▶ Action item
Give the data again exactly as it appears.

━━ Material provided ━━

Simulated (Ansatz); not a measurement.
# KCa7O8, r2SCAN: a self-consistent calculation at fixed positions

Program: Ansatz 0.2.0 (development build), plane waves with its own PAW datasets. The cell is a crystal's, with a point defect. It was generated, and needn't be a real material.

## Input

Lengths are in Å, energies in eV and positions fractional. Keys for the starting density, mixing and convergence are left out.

━━━

▶ Written response
Simulated (Ansatz); not a measurement.
# KCa7O8, r2SCAN: a self-consistent calculation at fixed positions

Program: Ansatz 0.2.0 (development build), plane waves with its own PAW datasets. The cell is a crystal's, with a point defect. It was generated, and needn't be a real material.

## Input

Lengths are in Å, energies in eV and positions fractional. Keys for the starting density, mixing and convergence are left out.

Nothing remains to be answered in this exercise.